### Exercise:
Only one stretch of the records below is wanted: the lines from the one holding "## Monolayer GaS under -4 % biaxial strain" through the one holding "These are HSE06, at". Return it exactly, both ends included.

Supplied data START

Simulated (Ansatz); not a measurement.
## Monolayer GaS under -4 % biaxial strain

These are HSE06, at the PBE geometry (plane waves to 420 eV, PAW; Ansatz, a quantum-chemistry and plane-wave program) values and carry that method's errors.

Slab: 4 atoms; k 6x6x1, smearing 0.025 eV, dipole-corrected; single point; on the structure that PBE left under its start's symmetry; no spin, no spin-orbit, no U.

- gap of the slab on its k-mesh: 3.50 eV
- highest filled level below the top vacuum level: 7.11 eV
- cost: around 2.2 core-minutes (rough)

Supplied data END

### Exercise answer:
## Monolayer GaS under -4 % biaxial strain

These are HSE06, at the PBE geometry (plane waves to 420 eV, PAW; Ansatz, a quantum-chemistry and plane-wave program) values and carry that method's errors.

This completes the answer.